• _Information shown_:
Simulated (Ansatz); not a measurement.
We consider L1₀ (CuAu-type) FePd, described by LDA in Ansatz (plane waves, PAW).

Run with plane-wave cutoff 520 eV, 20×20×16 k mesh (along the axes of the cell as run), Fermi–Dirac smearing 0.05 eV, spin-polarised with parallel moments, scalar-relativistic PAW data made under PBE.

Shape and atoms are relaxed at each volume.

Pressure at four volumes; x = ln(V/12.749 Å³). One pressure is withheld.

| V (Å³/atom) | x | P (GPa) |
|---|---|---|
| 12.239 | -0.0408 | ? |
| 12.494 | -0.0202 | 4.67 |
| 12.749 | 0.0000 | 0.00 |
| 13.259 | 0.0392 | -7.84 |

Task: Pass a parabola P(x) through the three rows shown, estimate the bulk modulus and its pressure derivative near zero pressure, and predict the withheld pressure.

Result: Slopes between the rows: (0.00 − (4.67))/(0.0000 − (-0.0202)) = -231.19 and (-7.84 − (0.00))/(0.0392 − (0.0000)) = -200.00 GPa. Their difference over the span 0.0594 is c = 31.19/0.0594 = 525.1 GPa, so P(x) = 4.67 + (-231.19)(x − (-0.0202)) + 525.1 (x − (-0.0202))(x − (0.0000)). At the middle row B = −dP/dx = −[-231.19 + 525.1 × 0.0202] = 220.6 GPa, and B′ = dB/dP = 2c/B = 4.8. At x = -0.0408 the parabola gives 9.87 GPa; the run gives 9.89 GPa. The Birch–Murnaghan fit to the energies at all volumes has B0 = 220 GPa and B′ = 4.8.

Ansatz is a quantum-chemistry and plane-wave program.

• _Assigned task_: Retype, in the same exact form, the lines of the material above from the line holding "0.0000 | 0.00 |" through the line holding "Result: Slopes between".

• _Your solution_:
| 12.749 | 0.0000 | 0.00 |
| 13.259 | 0.0392 | -7.84 |

Task: Pass a parabola P(x) through the three rows shown, estimate the bulk modulus and its pressure derivative near zero pressure, and predict the withheld pressure.

Result: Slopes between the rows: (0.00 − (4.67))/(0.0000 − (-0.0202)) = -231.19 and (-7.84 − (0.00))/(0.0392 − (0.0000)) = -200.00 GPa. Their difference over the span 0.0594 is c = 31.19/0.0594 = 525.1 GPa, so P(x) = 4.67 + (-231.19)(x − (-0.0202)) + 525.1 (x − (-0.0202))(x − (0.0000)). At the middle row B = −dP/dx = −[-231.19 + 525.1 × 0.0202] = 220.6 GPa, and B′ = dB/dP = 2c/B = 4.8. At x = -0.0408 the parabola gives 9.87 GPa; the run gives 9.89 GPa. The Birch–Murnaghan fit to the energies at all volumes has B0 = 220 GPa and B′ = 4.8.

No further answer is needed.